------------

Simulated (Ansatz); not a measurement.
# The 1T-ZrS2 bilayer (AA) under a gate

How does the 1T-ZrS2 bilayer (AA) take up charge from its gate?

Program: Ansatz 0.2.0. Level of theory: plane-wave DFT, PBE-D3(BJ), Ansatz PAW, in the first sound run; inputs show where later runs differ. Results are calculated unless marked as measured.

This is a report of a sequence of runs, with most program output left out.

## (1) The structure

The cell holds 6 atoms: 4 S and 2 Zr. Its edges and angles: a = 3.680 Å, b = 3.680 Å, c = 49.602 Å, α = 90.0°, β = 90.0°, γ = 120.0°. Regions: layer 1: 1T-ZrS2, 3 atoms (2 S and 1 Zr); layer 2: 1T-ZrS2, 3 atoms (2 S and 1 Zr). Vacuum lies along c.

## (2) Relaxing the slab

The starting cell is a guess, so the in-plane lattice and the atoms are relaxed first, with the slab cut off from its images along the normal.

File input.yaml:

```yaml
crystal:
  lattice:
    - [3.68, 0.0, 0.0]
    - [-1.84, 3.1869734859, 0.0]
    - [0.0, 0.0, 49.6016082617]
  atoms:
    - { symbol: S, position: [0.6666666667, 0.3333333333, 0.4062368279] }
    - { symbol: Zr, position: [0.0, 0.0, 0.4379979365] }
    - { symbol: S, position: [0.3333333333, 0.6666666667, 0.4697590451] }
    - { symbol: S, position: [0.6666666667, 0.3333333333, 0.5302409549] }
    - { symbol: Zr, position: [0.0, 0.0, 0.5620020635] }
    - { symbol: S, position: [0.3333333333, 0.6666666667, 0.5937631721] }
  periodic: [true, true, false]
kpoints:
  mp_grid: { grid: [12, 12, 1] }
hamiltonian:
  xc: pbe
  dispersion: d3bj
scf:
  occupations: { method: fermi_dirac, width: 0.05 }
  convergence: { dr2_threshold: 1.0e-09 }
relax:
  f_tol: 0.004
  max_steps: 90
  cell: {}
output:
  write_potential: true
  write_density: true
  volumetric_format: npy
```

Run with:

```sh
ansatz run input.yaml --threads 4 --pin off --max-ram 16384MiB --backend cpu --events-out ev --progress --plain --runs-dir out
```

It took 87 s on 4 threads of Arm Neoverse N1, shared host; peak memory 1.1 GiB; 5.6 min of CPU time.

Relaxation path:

------------

- Activity: Using the entries above, quote each line verbatim from the first through the line that contains "## (1) The structure".

- Solution:
Simulated (Ansatz); not a measurement.
# The 1T-ZrS2 bilayer (AA) under a gate

How does the 1T-ZrS2 bilayer (AA) take up charge from its gate?

Program: Ansatz 0.2.0. Level of theory: plane-wave DFT, PBE-D3(BJ), Ansatz PAW, in the first sound run; inputs show where later runs differ. Results are calculated unless marked as measured.

This is a report of a sequence of runs, with most program output left out.

## (1) The structure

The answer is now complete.